#### Work item
Copy precisely the first line of the material below and every later line, stopping with the line that contains "No spin polarisation.".

#### Records shown
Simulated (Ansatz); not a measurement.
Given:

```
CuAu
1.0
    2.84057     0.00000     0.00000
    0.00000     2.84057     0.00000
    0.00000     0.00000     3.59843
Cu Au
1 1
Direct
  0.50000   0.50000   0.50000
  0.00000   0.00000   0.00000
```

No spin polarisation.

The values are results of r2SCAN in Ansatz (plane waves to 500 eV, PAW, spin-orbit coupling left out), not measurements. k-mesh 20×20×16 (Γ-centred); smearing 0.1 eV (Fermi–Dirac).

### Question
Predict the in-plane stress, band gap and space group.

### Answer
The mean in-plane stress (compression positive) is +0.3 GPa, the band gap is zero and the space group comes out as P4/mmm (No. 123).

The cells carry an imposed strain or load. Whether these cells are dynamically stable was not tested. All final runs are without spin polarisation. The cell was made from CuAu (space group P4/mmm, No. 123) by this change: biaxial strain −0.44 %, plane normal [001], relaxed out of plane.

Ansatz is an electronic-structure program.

#### Exercise answer
Simulated (Ansatz); not a measurement.
Given:

```
CuAu
1.0
    2.84057     0.00000     0.00000
    0.00000     2.84057     0.00000
    0.00000     0.00000     3.59843
Cu Au
1 1
Direct
  0.50000   0.50000   0.50000
  0.00000   0.00000   0.00000
```

No spin polarisation.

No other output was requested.